^^^^

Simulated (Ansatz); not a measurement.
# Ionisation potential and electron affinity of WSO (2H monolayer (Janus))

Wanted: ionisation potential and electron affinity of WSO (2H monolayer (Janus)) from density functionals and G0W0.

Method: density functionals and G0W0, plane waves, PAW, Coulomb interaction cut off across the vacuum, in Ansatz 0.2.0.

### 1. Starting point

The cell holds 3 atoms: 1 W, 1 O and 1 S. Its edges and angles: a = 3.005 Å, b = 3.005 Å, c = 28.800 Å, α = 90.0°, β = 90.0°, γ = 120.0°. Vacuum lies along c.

^^^^

#### ASSIGNMENT:
One exact transcript of the whole listing is the expected answer.

#### YOUR SOLUTION:
Simulated (Ansatz); not a measurement.
# Ionisation potential and electron affinity of WSO (2H monolayer (Janus))

Wanted: ionisation potential and electron affinity of WSO (2H monolayer (Janus)) from density functionals and G0W0.

Method: density functionals and G0W0, plane waves, PAW, Coulomb interaction cut off across the vacuum, in Ansatz 0.2.0.

### 1. Starting point

The cell holds 3 atoms: 1 W, 1 O and 1 S. Its edges and angles: a = 3.005 Å, b = 3.005 Å, c = 28.800 Å, α = 90.0°, β = 90.0°, γ = 120.0°. Vacuum lies along c.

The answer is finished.